BEGIN SUPPLIED ENTRIES
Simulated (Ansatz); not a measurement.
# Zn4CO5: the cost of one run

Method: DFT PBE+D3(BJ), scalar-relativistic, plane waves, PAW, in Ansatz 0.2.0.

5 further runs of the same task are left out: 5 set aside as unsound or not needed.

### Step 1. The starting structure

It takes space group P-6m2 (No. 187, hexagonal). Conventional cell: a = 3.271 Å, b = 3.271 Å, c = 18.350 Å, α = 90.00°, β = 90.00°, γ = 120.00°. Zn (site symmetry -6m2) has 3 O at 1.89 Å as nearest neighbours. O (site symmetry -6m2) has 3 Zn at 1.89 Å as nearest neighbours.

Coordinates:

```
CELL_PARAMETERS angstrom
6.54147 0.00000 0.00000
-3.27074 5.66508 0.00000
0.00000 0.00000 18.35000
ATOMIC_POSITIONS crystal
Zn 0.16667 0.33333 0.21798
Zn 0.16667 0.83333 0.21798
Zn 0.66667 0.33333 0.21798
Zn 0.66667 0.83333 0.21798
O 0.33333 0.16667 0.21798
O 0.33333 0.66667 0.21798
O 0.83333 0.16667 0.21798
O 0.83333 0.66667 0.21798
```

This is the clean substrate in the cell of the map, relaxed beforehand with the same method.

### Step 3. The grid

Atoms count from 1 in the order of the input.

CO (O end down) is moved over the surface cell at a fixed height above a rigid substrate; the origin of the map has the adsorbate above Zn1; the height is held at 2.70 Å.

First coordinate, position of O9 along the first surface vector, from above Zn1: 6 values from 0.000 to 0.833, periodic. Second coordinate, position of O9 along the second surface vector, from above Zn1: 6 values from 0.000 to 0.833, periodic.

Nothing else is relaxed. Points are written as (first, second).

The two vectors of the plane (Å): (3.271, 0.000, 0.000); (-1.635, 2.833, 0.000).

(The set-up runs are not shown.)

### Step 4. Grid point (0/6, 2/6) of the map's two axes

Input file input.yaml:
END SUPPLIED ENTRIES

● **WORK INSTRUCTION**: From the first line of the data through the line with "### Step 1. The starting structure", quote each line exactly and add nothing else.

● **REPLY**:
Simulated (Ansatz); not a measurement.
# Zn4CO5: the cost of one run

Method: DFT PBE+D3(BJ), scalar-relativistic, plane waves, PAW, in Ansatz 0.2.0.

5 further runs of the same task are left out: 5 set aside as unsound or not needed.

### Step 1. The starting structure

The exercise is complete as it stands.